Take every entry below and copy it out word for word.

** EXTRACTED ENTRIES **
______________________________
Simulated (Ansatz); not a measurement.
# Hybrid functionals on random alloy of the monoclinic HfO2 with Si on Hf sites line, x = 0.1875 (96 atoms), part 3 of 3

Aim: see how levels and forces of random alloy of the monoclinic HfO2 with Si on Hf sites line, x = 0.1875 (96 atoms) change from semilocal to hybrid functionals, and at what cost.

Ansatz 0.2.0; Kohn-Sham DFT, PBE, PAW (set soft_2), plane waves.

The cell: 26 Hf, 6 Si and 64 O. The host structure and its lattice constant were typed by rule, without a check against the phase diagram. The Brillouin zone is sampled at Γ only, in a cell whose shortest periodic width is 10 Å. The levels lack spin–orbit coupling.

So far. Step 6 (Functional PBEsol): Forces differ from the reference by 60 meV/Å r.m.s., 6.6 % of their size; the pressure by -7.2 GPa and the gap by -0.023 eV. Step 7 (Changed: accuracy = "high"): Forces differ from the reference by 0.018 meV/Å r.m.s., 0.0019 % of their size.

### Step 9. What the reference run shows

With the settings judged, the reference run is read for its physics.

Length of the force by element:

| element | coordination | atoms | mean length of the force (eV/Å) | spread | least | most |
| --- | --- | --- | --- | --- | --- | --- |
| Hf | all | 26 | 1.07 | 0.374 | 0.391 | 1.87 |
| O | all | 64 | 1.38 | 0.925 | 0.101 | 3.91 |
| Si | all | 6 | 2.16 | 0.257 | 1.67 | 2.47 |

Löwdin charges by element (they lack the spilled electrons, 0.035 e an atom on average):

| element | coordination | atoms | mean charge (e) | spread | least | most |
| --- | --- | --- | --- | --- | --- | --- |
______________________________

** WRITTEN RESPONSE **
Simulated (Ansatz); not a measurement.
# Hybrid functionals on random alloy of the monoclinic HfO2 with Si on Hf sites line, x = 0.1875 (96 atoms), part 3 of 3

Aim: see how levels and forces of random alloy of the monoclinic HfO2 with Si on Hf sites line, x = 0.1875 (96 atoms) change from semilocal to hybrid functionals, and at what cost.

Ansatz 0.2.0; Kohn-Sham DFT, PBE, PAW (set soft_2), plane waves.

The cell: 26 Hf, 6 Si and 64 O. The host structure and its lattice constant were typed by rule, without a check against the phase diagram. The Brillouin zone is sampled at Γ only, in a cell whose shortest periodic width is 10 Å. The levels lack spin–orbit coupling.

So far. Step 6 (Functional PBEsol): Forces differ from the reference by 60 meV/Å r.m.s., 6.6 % of their size; the pressure by -7.2 GPa and the gap by -0.023 eV. Step 7 (Changed: accuracy = "high"): Forces differ from the reference by 0.018 meV/Å r.m.s., 0.0019 % of their size.

### Step 9. What the reference run shows

With the settings judged, the reference run is read for its physics.

Length of the force by element:

| element | coordination | atoms | mean length of the force (eV/Å) | spread | least | most |
| --- | --- | --- | --- | --- | --- | --- |
| Hf | all | 26 | 1.07 | 0.374 | 0.391 | 1.87 |
| O | all | 64 | 1.38 | 0.925 | 0.101 | 3.91 |
| Si | all | 6 | 2.16 | 0.257 | 1.67 | 2.47 |

Löwdin charges by element (they lack the spilled electrons, 0.035 e an atom on average):

| element | coordination | atoms | mean charge (e) | spread | least | most |
| --- | --- | --- | --- | --- | --- | --- |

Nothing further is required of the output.